*** Opening DATASET CONTENT ***

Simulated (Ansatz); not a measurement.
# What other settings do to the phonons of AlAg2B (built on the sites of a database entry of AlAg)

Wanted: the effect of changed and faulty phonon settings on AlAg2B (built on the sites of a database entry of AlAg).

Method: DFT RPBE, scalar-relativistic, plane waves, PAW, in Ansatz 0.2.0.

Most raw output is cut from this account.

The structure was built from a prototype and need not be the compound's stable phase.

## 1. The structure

*** Closing DATASET CONTENT ***

ASSIGNMENT | Type out each entry above again, exactly.

WORKED SOLUTION |
Simulated (Ansatz); not a measurement.
# What other settings do to the phonons of AlAg2B (built on the sites of a database entry of AlAg)

Wanted: the effect of changed and faulty phonon settings on AlAg2B (built on the sites of a database entry of AlAg).

Method: DFT RPBE, scalar-relativistic, plane waves, PAW, in Ansatz 0.2.0.

Most raw output is cut from this account.

The structure was built from a prototype and need not be the compound's stable phase.

## 1. The structure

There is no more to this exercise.